**TASK ITEM:** Could you copy, exactly as written, every line from the first line of the records through the one containing "Caveat: spin-orbit coupling"?

**DATA SUPPLIED:**
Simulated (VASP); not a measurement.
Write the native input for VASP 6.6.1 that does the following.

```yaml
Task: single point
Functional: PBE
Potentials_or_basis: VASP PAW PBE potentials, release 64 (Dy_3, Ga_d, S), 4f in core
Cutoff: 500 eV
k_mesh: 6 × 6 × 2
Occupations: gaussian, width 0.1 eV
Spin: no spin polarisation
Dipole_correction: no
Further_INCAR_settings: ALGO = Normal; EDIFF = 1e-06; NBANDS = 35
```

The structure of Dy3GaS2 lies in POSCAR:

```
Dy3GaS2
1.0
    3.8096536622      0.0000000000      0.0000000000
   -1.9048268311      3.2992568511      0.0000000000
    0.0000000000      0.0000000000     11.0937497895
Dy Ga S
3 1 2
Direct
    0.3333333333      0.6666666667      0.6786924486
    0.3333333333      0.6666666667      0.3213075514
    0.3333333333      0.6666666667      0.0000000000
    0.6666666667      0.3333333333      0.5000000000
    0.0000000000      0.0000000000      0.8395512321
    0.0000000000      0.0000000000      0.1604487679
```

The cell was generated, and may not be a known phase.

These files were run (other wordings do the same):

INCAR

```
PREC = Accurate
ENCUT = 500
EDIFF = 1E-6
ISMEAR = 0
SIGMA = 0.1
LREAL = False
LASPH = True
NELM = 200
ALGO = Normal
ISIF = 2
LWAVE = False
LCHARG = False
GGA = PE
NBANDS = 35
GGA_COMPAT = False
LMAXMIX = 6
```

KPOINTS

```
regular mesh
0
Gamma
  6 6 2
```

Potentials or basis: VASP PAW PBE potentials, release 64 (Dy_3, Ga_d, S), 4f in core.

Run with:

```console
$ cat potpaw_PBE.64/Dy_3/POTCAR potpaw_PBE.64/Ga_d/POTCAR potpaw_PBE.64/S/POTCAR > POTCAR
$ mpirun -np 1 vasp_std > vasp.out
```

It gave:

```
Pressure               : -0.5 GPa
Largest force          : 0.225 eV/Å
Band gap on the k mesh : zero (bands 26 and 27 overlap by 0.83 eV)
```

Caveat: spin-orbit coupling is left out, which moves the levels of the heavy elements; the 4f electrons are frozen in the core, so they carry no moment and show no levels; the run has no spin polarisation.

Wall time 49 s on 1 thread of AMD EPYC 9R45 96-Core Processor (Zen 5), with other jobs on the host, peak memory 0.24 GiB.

**YOUR SOLUTION:**
Simulated (VASP); not a measurement.
Write the native input for VASP 6.6.1 that does the following.

```yaml
Task: single point
Functional: PBE
Potentials_or_basis: VASP PAW PBE potentials, release 64 (Dy_3, Ga_d, S), 4f in core
Cutoff: 500 eV
k_mesh: 6 × 6 × 2
Occupations: gaussian, width 0.1 eV
Spin: no spin polarisation
Dipole_correction: no
Further_INCAR_settings: ALGO = Normal; EDIFF = 1e-06; NBANDS = 35
```

The structure of Dy3GaS2 lies in POSCAR:

```
Dy3GaS2
1.0
    3.8096536622      0.0000000000      0.0000000000
   -1.9048268311      3.2992568511      0.0000000000
    0.0000000000      0.0000000000     11.0937497895
Dy Ga S
3 1 2
Direct
    0.3333333333      0.6666666667      0.6786924486
    0.3333333333      0.6666666667      0.3213075514
    0.3333333333      0.6666666667      0.0000000000
    0.6666666667      0.3333333333      0.5000000000
    0.0000000000      0.0000000000      0.8395512321
    0.0000000000      0.0000000000      0.1604487679
```

The cell was generated, and may not be a known phase.

These files were run (other wordings do the same):

INCAR

```
PREC = Accurate
ENCUT = 500
EDIFF = 1E-6
ISMEAR = 0
SIGMA = 0.1
LREAL = False
LASPH = True
NELM = 200
ALGO = Normal
ISIF = 2
LWAVE = False
LCHARG = False
GGA = PE
NBANDS = 35
GGA_COMPAT = False
LMAXMIX = 6
```

KPOINTS

```
regular mesh
0
Gamma
  6 6 2
```

Potentials or basis: VASP PAW PBE potentials, release 64 (Dy_3, Ga_d, S), 4f in core.

Run with:

```console
$ cat potpaw_PBE.64/Dy_3/POTCAR potpaw_PBE.64/Ga_d/POTCAR potpaw_PBE.64/S/POTCAR > POTCAR
$ mpirun -np 1 vasp_std > vasp.out
```

It gave:

```
Pressure               : -0.5 GPa
Largest force          : 0.225 eV/Å
Band gap on the k mesh : zero (bands 26 and 27 overlap by 0.83 eV)
```

Caveat: spin-orbit coupling is left out, which moves the levels of the heavy elements; the 4f electrons are frozen in the core, so they carry no moment and show no levels; the run has no spin polarisation.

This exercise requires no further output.